» **Work order**
An exact copy of the listing is what is needed; please output it in full.

◆ ◆ ◆ ◆
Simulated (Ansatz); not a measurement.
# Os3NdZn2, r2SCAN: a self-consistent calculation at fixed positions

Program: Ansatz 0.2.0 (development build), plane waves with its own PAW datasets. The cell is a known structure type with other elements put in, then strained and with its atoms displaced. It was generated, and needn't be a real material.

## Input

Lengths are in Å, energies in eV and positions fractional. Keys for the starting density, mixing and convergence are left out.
◆ ◆ ◆ ◆

» **Exercise answer**
Simulated (Ansatz); not a measurement.
# Os3NdZn2, r2SCAN: a self-consistent calculation at fixed positions

Program: Ansatz 0.2.0 (development build), plane waves with its own PAW datasets. The cell is a known structure type with other elements put in, then strained and with its atoms displaced. It was generated, and needn't be a real material.

## Input

Lengths are in Å, energies in eV and positions fractional. Keys for the starting density, mixing and convergence are left out.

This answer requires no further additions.